Entries provided
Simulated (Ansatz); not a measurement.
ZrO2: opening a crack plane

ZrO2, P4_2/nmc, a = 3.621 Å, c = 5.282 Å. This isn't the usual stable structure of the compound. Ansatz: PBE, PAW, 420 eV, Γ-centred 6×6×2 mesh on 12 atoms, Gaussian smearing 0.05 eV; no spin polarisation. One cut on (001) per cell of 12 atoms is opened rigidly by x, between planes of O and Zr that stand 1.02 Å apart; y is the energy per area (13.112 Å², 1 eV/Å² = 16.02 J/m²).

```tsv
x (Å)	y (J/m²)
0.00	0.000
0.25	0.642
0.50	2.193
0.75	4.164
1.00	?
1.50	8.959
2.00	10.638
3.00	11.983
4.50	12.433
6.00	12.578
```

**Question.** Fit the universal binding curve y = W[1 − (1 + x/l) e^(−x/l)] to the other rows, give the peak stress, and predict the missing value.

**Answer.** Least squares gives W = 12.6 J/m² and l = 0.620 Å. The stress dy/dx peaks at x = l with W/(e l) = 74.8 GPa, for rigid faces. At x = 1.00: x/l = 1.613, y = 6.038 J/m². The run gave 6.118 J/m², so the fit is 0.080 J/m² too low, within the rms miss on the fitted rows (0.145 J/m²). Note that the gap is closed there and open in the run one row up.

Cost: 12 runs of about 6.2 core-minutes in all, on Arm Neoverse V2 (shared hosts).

Requirement
From the entries above, give again exactly the lines running from the line with "the missing value." to the line with "one row up."; include both of those lines.

Written reply
**Question.** Fit the universal binding curve y = W[1 − (1 + x/l) e^(−x/l)] to the other rows, give the peak stress, and predict the missing value.

**Answer.** Least squares gives W = 12.6 J/m² and l = 0.620 Å. The stress dy/dx peaks at x = l with W/(e l) = 74.8 GPa, for rigid faces. At x = 1.00: x/l = 1.613, y = 6.038 J/m². The run gave 6.118 J/m², so the fit is 0.080 J/m² too low, within the rms miss on the fitted rows (0.145 J/m²). Note that the gap is closed there and open in the run one row up.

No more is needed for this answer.